- _PROVIDED INFORMATION_:
---+---
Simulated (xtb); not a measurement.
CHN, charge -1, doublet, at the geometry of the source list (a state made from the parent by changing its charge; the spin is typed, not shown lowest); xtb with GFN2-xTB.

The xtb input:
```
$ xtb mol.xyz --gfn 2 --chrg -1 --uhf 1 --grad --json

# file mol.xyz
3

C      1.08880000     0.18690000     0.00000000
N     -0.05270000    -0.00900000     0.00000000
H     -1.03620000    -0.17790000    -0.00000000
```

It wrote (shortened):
---+---

Retype every line of the data above exactly.

Simulated (xtb); not a measurement.
CHN, charge -1, doublet, at the geometry of the source list (a state made from the parent by changing its charge; the spin is typed, not shown lowest); xtb with GFN2-xTB.

The xtb input:
```
$ xtb mol.xyz --gfn 2 --chrg -1 --uhf 1 --grad --json

# file mol.xyz
3

C      1.08880000     0.18690000     0.00000000
N     -0.05270000    -0.00900000     0.00000000
H     -1.03620000    -0.17790000    -0.00000000
```

It wrote (shortened):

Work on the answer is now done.